— ACTION ITEM —
Copy out the data in full, keeping each line exactly as it reads.

— INFORMATION PROVIDED —
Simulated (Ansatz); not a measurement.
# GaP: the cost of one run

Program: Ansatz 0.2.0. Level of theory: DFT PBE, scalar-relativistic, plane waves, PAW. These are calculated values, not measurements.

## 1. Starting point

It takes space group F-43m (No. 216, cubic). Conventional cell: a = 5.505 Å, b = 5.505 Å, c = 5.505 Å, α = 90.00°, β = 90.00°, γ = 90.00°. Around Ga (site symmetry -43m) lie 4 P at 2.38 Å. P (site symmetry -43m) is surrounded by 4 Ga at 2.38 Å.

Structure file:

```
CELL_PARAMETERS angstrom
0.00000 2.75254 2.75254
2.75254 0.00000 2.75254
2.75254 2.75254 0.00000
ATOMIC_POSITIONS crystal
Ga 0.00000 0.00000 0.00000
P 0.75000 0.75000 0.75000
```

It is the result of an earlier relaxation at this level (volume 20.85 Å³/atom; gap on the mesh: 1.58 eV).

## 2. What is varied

— EXERCISE OUTPUT —
Simulated (Ansatz); not a measurement.
# GaP: the cost of one run

Program: Ansatz 0.2.0. Level of theory: DFT PBE, scalar-relativistic, plane waves, PAW. These are calculated values, not measurements.

## 1. Starting point

It takes space group F-43m (No. 216, cubic). Conventional cell: a = 5.505 Å, b = 5.505 Å, c = 5.505 Å, α = 90.00°, β = 90.00°, γ = 90.00°. Around Ga (site symmetry -43m) lie 4 P at 2.38 Å. P (site symmetry -43m) is surrounded by 4 Ga at 2.38 Å.

Structure file:

```
CELL_PARAMETERS angstrom
0.00000 2.75254 2.75254
2.75254 0.00000 2.75254
2.75254 2.75254 0.00000
ATOMIC_POSITIONS crystal
Ga 0.00000 0.00000 0.00000
P 0.75000 0.75000 0.75000
```

It is the result of an earlier relaxation at this level (volume 20.85 Å³/atom; gap on the mesh: 1.58 eV).

## 2. What is varied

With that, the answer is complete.